Work item
Please retype, unchanged, each line from the top of the material below through the line where "Long-wave Fourier components" appears.

Supplied entries
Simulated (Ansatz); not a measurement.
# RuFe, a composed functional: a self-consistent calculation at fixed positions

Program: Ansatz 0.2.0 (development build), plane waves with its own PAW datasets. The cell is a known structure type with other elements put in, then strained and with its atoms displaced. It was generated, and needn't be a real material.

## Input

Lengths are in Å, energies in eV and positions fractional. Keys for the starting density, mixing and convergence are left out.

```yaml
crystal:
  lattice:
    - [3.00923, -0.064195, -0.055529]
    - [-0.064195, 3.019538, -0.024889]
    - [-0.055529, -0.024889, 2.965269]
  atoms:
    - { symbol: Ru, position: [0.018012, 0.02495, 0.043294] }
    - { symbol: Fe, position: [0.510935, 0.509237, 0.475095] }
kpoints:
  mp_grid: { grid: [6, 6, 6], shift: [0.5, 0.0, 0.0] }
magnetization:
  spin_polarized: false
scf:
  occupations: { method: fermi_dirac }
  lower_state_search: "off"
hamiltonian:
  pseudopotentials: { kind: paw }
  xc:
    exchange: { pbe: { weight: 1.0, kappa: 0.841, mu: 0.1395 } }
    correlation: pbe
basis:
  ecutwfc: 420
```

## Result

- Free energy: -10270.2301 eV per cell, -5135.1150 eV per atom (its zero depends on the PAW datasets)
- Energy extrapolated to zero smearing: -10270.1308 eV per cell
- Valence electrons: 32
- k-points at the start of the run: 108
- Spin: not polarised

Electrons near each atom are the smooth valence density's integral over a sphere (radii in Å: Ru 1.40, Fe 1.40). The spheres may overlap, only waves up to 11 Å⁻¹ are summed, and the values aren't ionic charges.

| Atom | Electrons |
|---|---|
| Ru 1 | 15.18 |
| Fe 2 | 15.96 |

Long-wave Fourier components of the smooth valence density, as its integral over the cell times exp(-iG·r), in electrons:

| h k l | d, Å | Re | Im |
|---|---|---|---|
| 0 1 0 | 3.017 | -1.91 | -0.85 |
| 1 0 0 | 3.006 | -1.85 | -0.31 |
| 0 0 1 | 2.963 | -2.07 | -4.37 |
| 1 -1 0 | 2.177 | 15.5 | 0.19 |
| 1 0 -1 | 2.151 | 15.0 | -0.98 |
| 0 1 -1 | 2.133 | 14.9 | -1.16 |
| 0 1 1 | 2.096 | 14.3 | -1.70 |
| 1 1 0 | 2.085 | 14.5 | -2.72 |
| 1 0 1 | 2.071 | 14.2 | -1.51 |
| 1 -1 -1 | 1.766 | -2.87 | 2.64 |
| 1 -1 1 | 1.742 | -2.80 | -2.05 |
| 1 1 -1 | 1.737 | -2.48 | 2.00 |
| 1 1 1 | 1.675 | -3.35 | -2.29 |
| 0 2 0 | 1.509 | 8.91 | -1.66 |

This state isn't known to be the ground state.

Expected answer
Simulated (Ansatz); not a measurement.
# RuFe, a composed functional: a self-consistent calculation at fixed positions

Program: Ansatz 0.2.0 (development build), plane waves with its own PAW datasets. The cell is a known structure type with other elements put in, then strained and with its atoms displaced. It was generated, and needn't be a real material.

## Input

Lengths are in Å, energies in eV and positions fractional. Keys for the starting density, mixing and convergence are left out.

```yaml
crystal:
  lattice:
    - [3.00923, -0.064195, -0.055529]
    - [-0.064195, 3.019538, -0.024889]
    - [-0.055529, -0.024889, 2.965269]
  atoms:
    - { symbol: Ru, position: [0.018012, 0.02495, 0.043294] }
    - { symbol: Fe, position: [0.510935, 0.509237, 0.475095] }
kpoints:
  mp_grid: { grid: [6, 6, 6], shift: [0.5, 0.0, 0.0] }
magnetization:
  spin_polarized: false
scf:
  occupations: { method: fermi_dirac }
  lower_state_search: "off"
hamiltonian:
  pseudopotentials: { kind: paw }
  xc:
    exchange: { pbe: { weight: 1.0, kappa: 0.841, mu: 0.1395 } }
    correlation: pbe
basis:
  ecutwfc: 420
```

## Result

- Free energy: -10270.2301 eV per cell, -5135.1150 eV per atom (its zero depends on the PAW datasets)
- Energy extrapolated to zero smearing: -10270.1308 eV per cell
- Valence electrons: 32
- k-points at the start of the run: 108
- Spin: not polarised

Electrons near each atom are the smooth valence density's integral over a sphere (radii in Å: Ru 1.40, Fe 1.40). The spheres may overlap, only waves up to 11 Å⁻¹ are summed, and the values aren't ionic charges.

| Atom | Electrons |
|---|---|
| Ru 1 | 15.18 |
| Fe 2 | 15.96 |

Long-wave Fourier components of the smooth valence density, as its integral over the cell times exp(-iG·r), in electrons:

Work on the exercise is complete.